ACTIVITY :: Only one stretch of the data below is wanted: the lines from the one with "- r²SCAN+D4, V (Å³/atom): 26.59" through the one with "Potentials: the later", repeated exactly.

SOURCE INFORMATION ::
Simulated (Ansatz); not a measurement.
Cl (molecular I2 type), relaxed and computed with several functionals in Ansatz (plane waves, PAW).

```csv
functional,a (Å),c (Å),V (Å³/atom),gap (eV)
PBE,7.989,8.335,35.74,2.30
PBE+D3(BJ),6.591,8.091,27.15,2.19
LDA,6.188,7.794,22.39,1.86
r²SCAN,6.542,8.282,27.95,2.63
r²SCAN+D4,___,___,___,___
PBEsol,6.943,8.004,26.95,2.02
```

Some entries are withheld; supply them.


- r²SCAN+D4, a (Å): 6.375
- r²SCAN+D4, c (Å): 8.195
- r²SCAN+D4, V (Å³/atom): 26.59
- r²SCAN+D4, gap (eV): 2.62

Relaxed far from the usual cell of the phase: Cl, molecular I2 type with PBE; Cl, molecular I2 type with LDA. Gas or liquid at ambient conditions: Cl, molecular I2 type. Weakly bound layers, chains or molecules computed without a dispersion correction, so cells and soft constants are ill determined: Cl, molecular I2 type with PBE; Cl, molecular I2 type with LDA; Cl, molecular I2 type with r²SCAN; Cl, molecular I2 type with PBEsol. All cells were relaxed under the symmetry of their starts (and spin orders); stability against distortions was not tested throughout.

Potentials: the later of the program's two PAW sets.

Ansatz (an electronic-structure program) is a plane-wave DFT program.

RESPONSE AREA ::
- r²SCAN+D4, V (Å³/atom): 26.59
- r²SCAN+D4, gap (eV): 2.62

Relaxed far from the usual cell of the phase: Cl, molecular I2 type with PBE; Cl, molecular I2 type with LDA. Gas or liquid at ambient conditions: Cl, molecular I2 type. Weakly bound layers, chains or molecules computed without a dispersion correction, so cells and soft constants are ill determined: Cl, molecular I2 type with PBE; Cl, molecular I2 type with LDA; Cl, molecular I2 type with r²SCAN; Cl, molecular I2 type with PBEsol. All cells were relaxed under the symmetry of their starts (and spin orders); stability against distortions was not tested throughout.

Potentials: the later of the program's two PAW sets.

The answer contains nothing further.